╭──

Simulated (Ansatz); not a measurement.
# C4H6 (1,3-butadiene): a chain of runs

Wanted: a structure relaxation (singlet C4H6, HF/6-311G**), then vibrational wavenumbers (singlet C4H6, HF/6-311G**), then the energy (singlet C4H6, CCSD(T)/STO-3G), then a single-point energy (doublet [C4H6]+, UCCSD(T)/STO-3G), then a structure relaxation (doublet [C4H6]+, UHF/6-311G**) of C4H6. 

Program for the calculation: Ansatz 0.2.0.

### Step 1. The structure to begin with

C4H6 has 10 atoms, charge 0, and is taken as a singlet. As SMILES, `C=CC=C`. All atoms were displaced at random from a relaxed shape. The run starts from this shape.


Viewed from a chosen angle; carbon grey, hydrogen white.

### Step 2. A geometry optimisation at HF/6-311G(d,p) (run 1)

╰──

▶ [Work instruction]: The answer must be a verbatim transcription of all the entries.

▶ [Answer space]:
Simulated (Ansatz); not a measurement.
# C4H6 (1,3-butadiene): a chain of runs

Wanted: a structure relaxation (singlet C4H6, HF/6-311G**), then vibrational wavenumbers (singlet C4H6, HF/6-311G**), then the energy (singlet C4H6, CCSD(T)/STO-3G), then a single-point energy (doublet [C4H6]+, UCCSD(T)/STO-3G), then a structure relaxation (doublet [C4H6]+, UHF/6-311G**) of C4H6. 

Program for the calculation: Ansatz 0.2.0.

### Step 1. The structure to begin with

C4H6 has 10 atoms, charge 0, and is taken as a singlet. As SMILES, `C=CC=C`. All atoms were displaced at random from a relaxed shape. The run starts from this shape.


Viewed from a chosen angle; carbon grey, hydrogen white.

### Step 2. A geometry optimisation at HF/6-311G(d,p) (run 1)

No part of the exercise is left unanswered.